** Opening Data listing block **
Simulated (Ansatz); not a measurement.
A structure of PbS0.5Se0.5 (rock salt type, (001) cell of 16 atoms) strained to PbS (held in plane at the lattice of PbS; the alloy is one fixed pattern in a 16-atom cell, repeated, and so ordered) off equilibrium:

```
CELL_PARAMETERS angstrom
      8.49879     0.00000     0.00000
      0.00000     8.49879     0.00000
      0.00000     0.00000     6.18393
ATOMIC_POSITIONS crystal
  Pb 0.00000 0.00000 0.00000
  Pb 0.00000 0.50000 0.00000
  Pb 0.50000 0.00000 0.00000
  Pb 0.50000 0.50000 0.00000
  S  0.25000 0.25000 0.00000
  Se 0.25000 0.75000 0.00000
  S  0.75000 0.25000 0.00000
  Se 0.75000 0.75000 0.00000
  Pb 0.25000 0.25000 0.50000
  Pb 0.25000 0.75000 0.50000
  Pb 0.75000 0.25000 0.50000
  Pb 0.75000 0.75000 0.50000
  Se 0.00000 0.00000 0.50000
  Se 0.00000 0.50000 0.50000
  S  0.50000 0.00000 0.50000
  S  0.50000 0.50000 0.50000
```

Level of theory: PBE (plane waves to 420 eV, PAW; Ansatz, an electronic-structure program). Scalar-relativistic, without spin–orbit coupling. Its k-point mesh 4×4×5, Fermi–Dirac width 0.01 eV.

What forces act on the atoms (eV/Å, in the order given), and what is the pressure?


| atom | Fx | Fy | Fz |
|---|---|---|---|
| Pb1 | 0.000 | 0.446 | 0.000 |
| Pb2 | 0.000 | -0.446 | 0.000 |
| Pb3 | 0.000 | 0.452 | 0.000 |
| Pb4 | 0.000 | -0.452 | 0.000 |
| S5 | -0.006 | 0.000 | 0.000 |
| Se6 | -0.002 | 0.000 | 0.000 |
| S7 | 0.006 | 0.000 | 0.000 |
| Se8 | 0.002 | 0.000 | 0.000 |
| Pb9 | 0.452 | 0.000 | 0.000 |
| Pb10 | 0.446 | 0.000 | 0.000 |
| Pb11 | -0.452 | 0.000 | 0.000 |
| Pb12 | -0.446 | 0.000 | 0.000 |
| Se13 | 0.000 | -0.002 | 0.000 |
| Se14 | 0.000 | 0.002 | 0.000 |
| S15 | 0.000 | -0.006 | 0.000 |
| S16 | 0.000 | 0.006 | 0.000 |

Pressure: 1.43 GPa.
** Closing Data listing block **

Work task =>
Using the data above, restate word for word the lines from its opening line through the line that contains "What forces act", and no more.

Expected answer =>
Simulated (Ansatz); not a measurement.
A structure of PbS0.5Se0.5 (rock salt type, (001) cell of 16 atoms) strained to PbS (held in plane at the lattice of PbS; the alloy is one fixed pattern in a 16-atom cell, repeated, and so ordered) off equilibrium:

```
CELL_PARAMETERS angstrom
      8.49879     0.00000     0.00000
      0.00000     8.49879     0.00000
      0.00000     0.00000     6.18393
ATOMIC_POSITIONS crystal
  Pb 0.00000 0.00000 0.00000
  Pb 0.00000 0.50000 0.00000
  Pb 0.50000 0.00000 0.00000
  Pb 0.50000 0.50000 0.00000
  S  0.25000 0.25000 0.00000
  Se 0.25000 0.75000 0.00000
  S  0.75000 0.25000 0.00000
  Se 0.75000 0.75000 0.00000
  Pb 0.25000 0.25000 0.50000
  Pb 0.25000 0.75000 0.50000
  Pb 0.75000 0.25000 0.50000
  Pb 0.75000 0.75000 0.50000
  Se 0.00000 0.00000 0.50000
  Se 0.00000 0.50000 0.50000
  S  0.50000 0.00000 0.50000
  S  0.50000 0.50000 0.50000
```

Level of theory: PBE (plane waves to 420 eV, PAW; Ansatz, an electronic-structure program). Scalar-relativistic, without spin–orbit coupling. Its k-point mesh 4×4×5, Fermi–Dirac width 0.01 eV.

What forces act on the atoms (eV/Å, in the order given), and what is the pressure?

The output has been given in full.